## REQUIRED ACTION:
Your answer must be a word-for-word copy of the data.

═══
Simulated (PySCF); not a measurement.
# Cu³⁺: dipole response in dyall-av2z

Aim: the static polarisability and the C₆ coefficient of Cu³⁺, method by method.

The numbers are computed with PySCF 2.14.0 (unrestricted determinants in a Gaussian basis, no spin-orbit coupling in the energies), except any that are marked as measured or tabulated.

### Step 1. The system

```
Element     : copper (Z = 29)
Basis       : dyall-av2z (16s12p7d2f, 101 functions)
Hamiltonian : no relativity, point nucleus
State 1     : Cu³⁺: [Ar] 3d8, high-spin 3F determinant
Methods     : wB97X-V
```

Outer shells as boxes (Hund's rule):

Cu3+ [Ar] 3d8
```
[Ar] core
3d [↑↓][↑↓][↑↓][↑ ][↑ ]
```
═══

## TASK ANSWER:
Simulated (PySCF); not a measurement.
# Cu³⁺: dipole response in dyall-av2z

Aim: the static polarisability and the C₆ coefficient of Cu³⁺, method by method.

The numbers are computed with PySCF 2.14.0 (unrestricted determinants in a Gaussian basis, no spin-orbit coupling in the energies), except any that are marked as measured or tabulated.

### Step 1. The system

```
Element     : copper (Z = 29)
Basis       : dyall-av2z (16s12p7d2f, 101 functions)
Hamiltonian : no relativity, point nucleus
State 1     : Cu³⁺: [Ar] 3d8, high-spin 3F determinant
Methods     : wB97X-V
```

Outer shells as boxes (Hund's rule):

Cu3+ [Ar] 3d8
```
[Ar] core
3d [↑↓][↑↓][↑↓][↑ ][↑ ]
```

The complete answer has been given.